**Brief**
Only the lines from the start of the entries through the line with "### Step 3. Relaxing the defect cell" are wanted; please output them exactly.

**Material shown**
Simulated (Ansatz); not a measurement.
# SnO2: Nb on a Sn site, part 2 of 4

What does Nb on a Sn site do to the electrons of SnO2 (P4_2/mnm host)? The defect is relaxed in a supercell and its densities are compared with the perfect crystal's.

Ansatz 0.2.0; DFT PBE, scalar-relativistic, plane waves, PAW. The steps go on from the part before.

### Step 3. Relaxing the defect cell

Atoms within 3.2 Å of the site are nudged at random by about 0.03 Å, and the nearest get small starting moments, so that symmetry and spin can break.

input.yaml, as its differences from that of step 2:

**Answer space**
Simulated (Ansatz); not a measurement.
# SnO2: Nb on a Sn site, part 2 of 4

What does Nb on a Sn site do to the electrons of SnO2 (P4_2/mnm host)? The defect is relaxed in a supercell and its densities are compared with the perfect crystal's.

Ansatz 0.2.0; DFT PBE, scalar-relativistic, plane waves, PAW. The steps go on from the part before.

### Step 3. Relaxing the defect cell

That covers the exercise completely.